__________

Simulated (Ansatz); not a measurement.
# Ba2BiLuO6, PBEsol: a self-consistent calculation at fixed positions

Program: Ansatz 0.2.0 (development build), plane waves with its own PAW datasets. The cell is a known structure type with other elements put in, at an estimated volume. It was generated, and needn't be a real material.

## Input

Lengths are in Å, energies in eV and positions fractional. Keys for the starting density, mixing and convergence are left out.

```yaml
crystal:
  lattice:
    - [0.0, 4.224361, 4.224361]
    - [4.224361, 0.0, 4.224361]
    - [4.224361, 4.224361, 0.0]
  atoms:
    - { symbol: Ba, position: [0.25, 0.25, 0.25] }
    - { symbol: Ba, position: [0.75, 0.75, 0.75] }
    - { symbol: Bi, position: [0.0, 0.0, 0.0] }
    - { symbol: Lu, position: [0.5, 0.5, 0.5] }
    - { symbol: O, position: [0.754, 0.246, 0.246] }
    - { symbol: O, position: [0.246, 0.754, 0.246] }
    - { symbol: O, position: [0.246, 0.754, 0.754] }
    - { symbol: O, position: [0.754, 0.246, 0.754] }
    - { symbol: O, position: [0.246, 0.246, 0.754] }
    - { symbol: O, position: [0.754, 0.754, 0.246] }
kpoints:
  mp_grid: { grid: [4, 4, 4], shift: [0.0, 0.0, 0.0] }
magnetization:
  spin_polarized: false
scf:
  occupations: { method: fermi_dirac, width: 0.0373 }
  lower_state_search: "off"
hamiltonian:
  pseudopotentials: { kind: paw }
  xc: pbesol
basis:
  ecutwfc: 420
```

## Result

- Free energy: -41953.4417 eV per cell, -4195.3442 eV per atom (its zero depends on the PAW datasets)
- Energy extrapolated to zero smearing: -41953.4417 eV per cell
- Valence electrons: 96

__________

• **EXERCISE**: Could you write the whole listing out again, line for line?

• **ANSWER AREA**:
Simulated (Ansatz); not a measurement.
# Ba2BiLuO6, PBEsol: a self-consistent calculation at fixed positions

Program: Ansatz 0.2.0 (development build), plane waves with its own PAW datasets. The cell is a known structure type with other elements put in, at an estimated volume. It was generated, and needn't be a real material.

## Input

Lengths are in Å, energies in eV and positions fractional. Keys for the starting density, mixing and convergence are left out.

```yaml
crystal:
  lattice:
    - [0.0, 4.224361, 4.224361]
    - [4.224361, 0.0, 4.224361]
    - [4.224361, 4.224361, 0.0]
  atoms:
    - { symbol: Ba, position: [0.25, 0.25, 0.25] }
    - { symbol: Ba, position: [0.75, 0.75, 0.75] }
    - { symbol: Bi, position: [0.0, 0.0, 0.0] }
    - { symbol: Lu, position: [0.5, 0.5, 0.5] }
    - { symbol: O, position: [0.754, 0.246, 0.246] }
    - { symbol: O, position: [0.246, 0.754, 0.246] }
    - { symbol: O, position: [0.246, 0.754, 0.754] }
    - { symbol: O, position: [0.754, 0.246, 0.754] }
    - { symbol: O, position: [0.246, 0.246, 0.754] }
    - { symbol: O, position: [0.754, 0.754, 0.246] }
kpoints:
  mp_grid: { grid: [4, 4, 4], shift: [0.0, 0.0, 0.0] }
magnetization:
  spin_polarized: false
scf:
  occupations: { method: fermi_dirac, width: 0.0373 }
  lower_state_search: "off"
hamiltonian:
  pseudopotentials: { kind: paw }
  xc: pbesol
basis:
  ecutwfc: 420
```

## Result

- Free energy: -41953.4417 eV per cell, -4195.3442 eV per atom (its zero depends on the PAW datasets)
- Energy extrapolated to zero smearing: -41953.4417 eV per cell
- Valence electrons: 96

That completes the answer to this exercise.